__Work task__
Nothing but the entries, copied exactly, should appear in the response.

__Record extracts__
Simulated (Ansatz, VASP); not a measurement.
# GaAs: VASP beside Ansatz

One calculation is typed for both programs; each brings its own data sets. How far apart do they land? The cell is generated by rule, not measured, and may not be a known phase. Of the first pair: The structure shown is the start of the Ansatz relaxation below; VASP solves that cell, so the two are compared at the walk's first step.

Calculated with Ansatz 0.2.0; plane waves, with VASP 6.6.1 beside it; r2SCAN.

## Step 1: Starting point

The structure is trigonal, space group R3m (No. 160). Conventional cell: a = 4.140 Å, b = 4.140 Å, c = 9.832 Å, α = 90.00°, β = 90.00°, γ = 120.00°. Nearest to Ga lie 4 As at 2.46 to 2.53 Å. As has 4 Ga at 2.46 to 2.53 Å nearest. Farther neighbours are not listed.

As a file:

__Written reply__
Simulated (Ansatz, VASP); not a measurement.
# GaAs: VASP beside Ansatz

One calculation is typed for both programs; each brings its own data sets. How far apart do they land? The cell is generated by rule, not measured, and may not be a known phase. Of the first pair: The structure shown is the start of the Ansatz relaxation below; VASP solves that cell, so the two are compared at the walk's first step.

Calculated with Ansatz 0.2.0; plane waves, with VASP 6.6.1 beside it; r2SCAN.

## Step 1: Starting point

The structure is trigonal, space group R3m (No. 160). Conventional cell: a = 4.140 Å, b = 4.140 Å, c = 9.832 Å, α = 90.00°, β = 90.00°, γ = 120.00°. Nearest to Ga lie 4 As at 2.46 to 2.53 Å. As has 4 Ga at 2.46 to 2.53 Å nearest. Farther neighbours are not listed.

As a file:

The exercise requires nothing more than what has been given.